Once you find the line with "### 1. The structure" in the data that follows, repeat it and every line after it exactly, through the line with "Numbers of over".

▽
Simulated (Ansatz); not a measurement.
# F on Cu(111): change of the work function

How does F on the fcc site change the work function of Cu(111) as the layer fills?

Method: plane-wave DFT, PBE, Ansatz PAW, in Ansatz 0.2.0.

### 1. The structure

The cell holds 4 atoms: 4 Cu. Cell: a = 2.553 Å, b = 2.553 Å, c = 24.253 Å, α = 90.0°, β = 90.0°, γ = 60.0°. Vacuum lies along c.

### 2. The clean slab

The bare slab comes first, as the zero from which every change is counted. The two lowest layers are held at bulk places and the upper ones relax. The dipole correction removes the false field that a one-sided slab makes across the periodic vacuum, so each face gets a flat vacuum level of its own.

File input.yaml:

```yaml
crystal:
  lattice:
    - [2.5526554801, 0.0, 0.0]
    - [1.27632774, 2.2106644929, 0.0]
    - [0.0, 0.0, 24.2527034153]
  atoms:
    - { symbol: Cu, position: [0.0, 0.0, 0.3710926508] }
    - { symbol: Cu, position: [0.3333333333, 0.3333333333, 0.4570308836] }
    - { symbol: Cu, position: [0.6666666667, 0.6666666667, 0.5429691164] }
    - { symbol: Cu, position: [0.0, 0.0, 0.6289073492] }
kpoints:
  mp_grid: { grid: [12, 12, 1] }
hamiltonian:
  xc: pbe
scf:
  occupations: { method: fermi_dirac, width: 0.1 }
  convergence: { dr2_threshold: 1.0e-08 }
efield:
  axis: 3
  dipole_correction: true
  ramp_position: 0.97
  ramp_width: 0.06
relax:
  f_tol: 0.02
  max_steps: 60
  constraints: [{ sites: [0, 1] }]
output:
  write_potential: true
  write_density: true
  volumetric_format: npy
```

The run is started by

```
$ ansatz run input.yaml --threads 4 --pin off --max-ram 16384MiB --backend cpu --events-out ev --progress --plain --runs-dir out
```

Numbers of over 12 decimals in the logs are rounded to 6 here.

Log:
△

Written answer:
### 1. The structure

The cell holds 4 atoms: 4 Cu. Cell: a = 2.553 Å, b = 2.553 Å, c = 24.253 Å, α = 90.0°, β = 90.0°, γ = 60.0°. Vacuum lies along c.

### 2. The clean slab

The bare slab comes first, as the zero from which every change is counted. The two lowest layers are held at bulk places and the upper ones relax. The dipole correction removes the false field that a one-sided slab makes across the periodic vacuum, so each face gets a flat vacuum level of its own.

File input.yaml:

```yaml
crystal:
  lattice:
    - [2.5526554801, 0.0, 0.0]
    - [1.27632774, 2.2106644929, 0.0]
    - [0.0, 0.0, 24.2527034153]
  atoms:
    - { symbol: Cu, position: [0.0, 0.0, 0.3710926508] }
    - { symbol: Cu, position: [0.3333333333, 0.3333333333, 0.4570308836] }
    - { symbol: Cu, position: [0.6666666667, 0.6666666667, 0.5429691164] }
    - { symbol: Cu, position: [0.0, 0.0, 0.6289073492] }
kpoints:
  mp_grid: { grid: [12, 12, 1] }
hamiltonian:
  xc: pbe
scf:
  occupations: { method: fermi_dirac, width: 0.1 }
  convergence: { dr2_threshold: 1.0e-08 }
efield:
  axis: 3
  dipole_correction: true
  ramp_position: 0.97
  ramp_width: 0.06
relax:
  f_tol: 0.02
  max_steps: 60
  constraints: [{ sites: [0, 1] }]
output:
  write_potential: true
  write_density: true
  volumetric_format: npy
```

The run is started by

```
$ ansatz run input.yaml --threads 4 --pin off --max-ram 16384MiB --backend cpu --events-out ev --progress --plain --runs-dir out
```

Numbers of over 12 decimals in the logs are rounded to 6 here.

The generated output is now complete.